**RECORD SET**
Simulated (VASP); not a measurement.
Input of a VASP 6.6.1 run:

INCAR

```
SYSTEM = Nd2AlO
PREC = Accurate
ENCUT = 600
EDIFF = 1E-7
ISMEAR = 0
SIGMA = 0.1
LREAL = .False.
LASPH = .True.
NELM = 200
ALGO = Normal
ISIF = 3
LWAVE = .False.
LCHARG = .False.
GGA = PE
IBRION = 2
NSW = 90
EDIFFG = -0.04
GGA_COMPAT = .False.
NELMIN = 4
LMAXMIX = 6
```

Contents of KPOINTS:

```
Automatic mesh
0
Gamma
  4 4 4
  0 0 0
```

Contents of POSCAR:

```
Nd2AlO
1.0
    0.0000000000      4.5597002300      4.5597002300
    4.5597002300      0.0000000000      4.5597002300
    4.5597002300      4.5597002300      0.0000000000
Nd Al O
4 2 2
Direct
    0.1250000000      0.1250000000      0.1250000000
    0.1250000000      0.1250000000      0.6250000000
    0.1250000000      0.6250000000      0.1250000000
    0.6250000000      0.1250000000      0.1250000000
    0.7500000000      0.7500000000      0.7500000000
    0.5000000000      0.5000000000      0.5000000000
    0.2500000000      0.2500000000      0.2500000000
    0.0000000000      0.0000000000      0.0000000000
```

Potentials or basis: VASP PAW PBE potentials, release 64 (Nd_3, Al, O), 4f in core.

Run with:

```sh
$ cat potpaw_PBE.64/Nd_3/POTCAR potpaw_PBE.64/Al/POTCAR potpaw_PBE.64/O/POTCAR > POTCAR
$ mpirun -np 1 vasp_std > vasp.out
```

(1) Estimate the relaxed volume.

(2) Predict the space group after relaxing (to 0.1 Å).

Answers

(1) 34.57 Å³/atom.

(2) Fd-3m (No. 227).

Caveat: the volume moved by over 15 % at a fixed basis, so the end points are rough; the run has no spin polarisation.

**WORK ITEM**
Please print the records above exactly from their first line. End with the line containing "(2) Fd-3m (No. 227).", and include it.

**TASK ANSWER**
Simulated (VASP); not a measurement.
Input of a VASP 6.6.1 run:

INCAR

```
SYSTEM = Nd2AlO
PREC = Accurate
ENCUT = 600
EDIFF = 1E-7
ISMEAR = 0
SIGMA = 0.1
LREAL = .False.
LASPH = .True.
NELM = 200
ALGO = Normal
ISIF = 3
LWAVE = .False.
LCHARG = .False.
GGA = PE
IBRION = 2
NSW = 90
EDIFFG = -0.04
GGA_COMPAT = .False.
NELMIN = 4
LMAXMIX = 6
```

Contents of KPOINTS:

```
Automatic mesh
0
Gamma
  4 4 4
  0 0 0
```

Contents of POSCAR:

```
Nd2AlO
1.0
    0.0000000000      4.5597002300      4.5597002300
    4.5597002300      0.0000000000      4.5597002300
    4.5597002300      4.5597002300      0.0000000000
Nd Al O
4 2 2
Direct
    0.1250000000      0.1250000000      0.1250000000
    0.1250000000      0.1250000000      0.6250000000
    0.1250000000      0.6250000000      0.1250000000
    0.6250000000      0.1250000000      0.1250000000
    0.7500000000      0.7500000000      0.7500000000
    0.5000000000      0.5000000000      0.5000000000
    0.2500000000      0.2500000000      0.2500000000
    0.0000000000      0.0000000000      0.0000000000
```

Potentials or basis: VASP PAW PBE potentials, release 64 (Nd_3, Al, O), 4f in core.

Run with:

```sh
$ cat potpaw_PBE.64/Nd_3/POTCAR potpaw_PBE.64/Al/POTCAR potpaw_PBE.64/O/POTCAR > POTCAR
$ mpirun -np 1 vasp_std > vasp.out
```

(1) Estimate the relaxed volume.

(2) Predict the space group after relaxing (to 0.1 Å).

Answers

(1) 34.57 Å³/atom.

(2) Fd-3m (No. 227).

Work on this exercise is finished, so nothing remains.